**Work order**
Set down exactly the first line of the entries and every line after it, through the line with "## (1) The system as given".

**Data under study**
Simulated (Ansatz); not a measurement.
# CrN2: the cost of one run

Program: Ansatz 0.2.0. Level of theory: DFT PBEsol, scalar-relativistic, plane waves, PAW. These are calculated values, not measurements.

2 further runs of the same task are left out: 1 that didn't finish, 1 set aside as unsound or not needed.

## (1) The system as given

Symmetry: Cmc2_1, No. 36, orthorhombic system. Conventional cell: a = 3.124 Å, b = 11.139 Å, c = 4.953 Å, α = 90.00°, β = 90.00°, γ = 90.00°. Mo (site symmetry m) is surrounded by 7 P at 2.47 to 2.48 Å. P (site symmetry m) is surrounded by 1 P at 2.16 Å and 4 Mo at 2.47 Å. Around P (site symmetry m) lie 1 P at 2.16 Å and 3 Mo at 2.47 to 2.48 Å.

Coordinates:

**Your response**
Simulated (Ansatz); not a measurement.
# CrN2: the cost of one run

Program: Ansatz 0.2.0. Level of theory: DFT PBEsol, scalar-relativistic, plane waves, PAW. These are calculated values, not measurements.

2 further runs of the same task are left out: 1 that didn't finish, 1 set aside as unsound or not needed.

## (1) The system as given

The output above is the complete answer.